Your response should be the complete listing, copied exactly.

START SOURCE INFORMATION

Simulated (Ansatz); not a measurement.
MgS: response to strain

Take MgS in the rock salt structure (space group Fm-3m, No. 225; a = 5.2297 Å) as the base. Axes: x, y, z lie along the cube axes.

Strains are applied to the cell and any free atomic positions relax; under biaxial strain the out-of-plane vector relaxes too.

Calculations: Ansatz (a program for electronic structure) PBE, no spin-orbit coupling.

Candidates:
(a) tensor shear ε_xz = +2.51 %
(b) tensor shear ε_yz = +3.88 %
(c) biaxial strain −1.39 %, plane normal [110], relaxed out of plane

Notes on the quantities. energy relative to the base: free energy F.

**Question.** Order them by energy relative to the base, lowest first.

END SOURCE INFORMATION

▶ YOUR SOLUTION:
Simulated (Ansatz); not a measurement.
MgS: response to strain

Take MgS in the rock salt structure (space group Fm-3m, No. 225; a = 5.2297 Å) as the base. Axes: x, y, z lie along the cube axes.

Strains are applied to the cell and any free atomic positions relax; under biaxial strain the out-of-plane vector relaxes too.

Calculations: Ansatz (a program for electronic structure) PBE, no spin-orbit coupling.

Candidates:
(a) tensor shear ε_xz = +2.51 %
(b) tensor shear ε_yz = +3.88 %
(c) biaxial strain −1.39 %, plane normal [110], relaxed out of plane

Notes on the quantities. energy relative to the base: free energy F.

**Question.** Order them by energy relative to the base, lowest first.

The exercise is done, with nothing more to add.